### Work item
Repeat only the lines running from the beginning of the material through the line that contains "A k mesh can".

### Data extracts
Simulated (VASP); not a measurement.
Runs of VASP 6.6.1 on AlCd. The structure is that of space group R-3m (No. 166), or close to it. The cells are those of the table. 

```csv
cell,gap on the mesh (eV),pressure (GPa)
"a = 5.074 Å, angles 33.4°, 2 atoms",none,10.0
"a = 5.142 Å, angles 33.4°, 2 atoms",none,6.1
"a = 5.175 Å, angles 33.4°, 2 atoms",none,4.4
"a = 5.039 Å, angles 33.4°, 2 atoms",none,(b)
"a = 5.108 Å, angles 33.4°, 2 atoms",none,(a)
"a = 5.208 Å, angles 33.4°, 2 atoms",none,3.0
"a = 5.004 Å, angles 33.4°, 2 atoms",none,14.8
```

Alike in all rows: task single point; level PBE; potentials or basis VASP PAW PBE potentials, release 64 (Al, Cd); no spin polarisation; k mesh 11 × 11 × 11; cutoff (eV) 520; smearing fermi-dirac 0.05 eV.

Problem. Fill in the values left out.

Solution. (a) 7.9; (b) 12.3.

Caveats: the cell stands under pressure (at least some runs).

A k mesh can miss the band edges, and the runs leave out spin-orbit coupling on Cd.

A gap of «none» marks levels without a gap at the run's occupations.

### Worked solution
Simulated (VASP); not a measurement.
Runs of VASP 6.6.1 on AlCd. The structure is that of space group R-3m (No. 166), or close to it. The cells are those of the table. 

```csv
cell,gap on the mesh (eV),pressure (GPa)
"a = 5.074 Å, angles 33.4°, 2 atoms",none,10.0
"a = 5.142 Å, angles 33.4°, 2 atoms",none,6.1
"a = 5.175 Å, angles 33.4°, 2 atoms",none,4.4
"a = 5.039 Å, angles 33.4°, 2 atoms",none,(b)
"a = 5.108 Å, angles 33.4°, 2 atoms",none,(a)
"a = 5.208 Å, angles 33.4°, 2 atoms",none,3.0
"a = 5.004 Å, angles 33.4°, 2 atoms",none,14.8
```

Alike in all rows: task single point; level PBE; potentials or basis VASP PAW PBE potentials, release 64 (Al, Cd); no spin polarisation; k mesh 11 × 11 × 11; cutoff (eV) 520; smearing fermi-dirac 0.05 eV.

Problem. Fill in the values left out.

Solution. (a) 7.9; (b) 12.3.

Caveats: the cell stands under pressure (at least some runs).

A k mesh can miss the band edges, and the runs leave out spin-orbit coupling on Cd.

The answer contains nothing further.